-----

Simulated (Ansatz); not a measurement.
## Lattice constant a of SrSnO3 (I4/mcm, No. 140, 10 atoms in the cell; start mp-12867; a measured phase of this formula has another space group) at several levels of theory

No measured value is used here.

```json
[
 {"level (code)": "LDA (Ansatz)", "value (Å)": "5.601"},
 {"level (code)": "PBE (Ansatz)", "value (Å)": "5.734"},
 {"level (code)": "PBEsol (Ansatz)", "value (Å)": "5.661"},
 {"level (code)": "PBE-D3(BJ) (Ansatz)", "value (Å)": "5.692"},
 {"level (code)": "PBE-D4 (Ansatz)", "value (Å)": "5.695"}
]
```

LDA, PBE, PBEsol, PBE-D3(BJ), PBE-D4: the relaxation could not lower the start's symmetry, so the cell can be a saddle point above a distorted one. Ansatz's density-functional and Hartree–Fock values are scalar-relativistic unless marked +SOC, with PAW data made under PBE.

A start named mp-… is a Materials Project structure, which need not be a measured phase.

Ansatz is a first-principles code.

-----

- _Work item_:
Restate verbatim the first line above and all lines after it through the line containing "LDA, PBE, PBEsol, PBE-D3(BJ), PBE-D4: the"; omit the rest.

- _Response box_:
Simulated (Ansatz); not a measurement.
## Lattice constant a of SrSnO3 (I4/mcm, No. 140, 10 atoms in the cell; start mp-12867; a measured phase of this formula has another space group) at several levels of theory

No measured value is used here.

```json
[
 {"level (code)": "LDA (Ansatz)", "value (Å)": "5.601"},
 {"level (code)": "PBE (Ansatz)", "value (Å)": "5.734"},
 {"level (code)": "PBEsol (Ansatz)", "value (Å)": "5.661"},
 {"level (code)": "PBE-D3(BJ) (Ansatz)", "value (Å)": "5.692"},
 {"level (code)": "PBE-D4 (Ansatz)", "value (Å)": "5.695"}
]
```

LDA, PBE, PBEsol, PBE-D3(BJ), PBE-D4: the relaxation could not lower the start's symmetry, so the cell can be a saddle point above a distorted one. Ansatz's density-functional and Hartree–Fock values are scalar-relativistic unless marked +SOC, with PAW data made under PBE.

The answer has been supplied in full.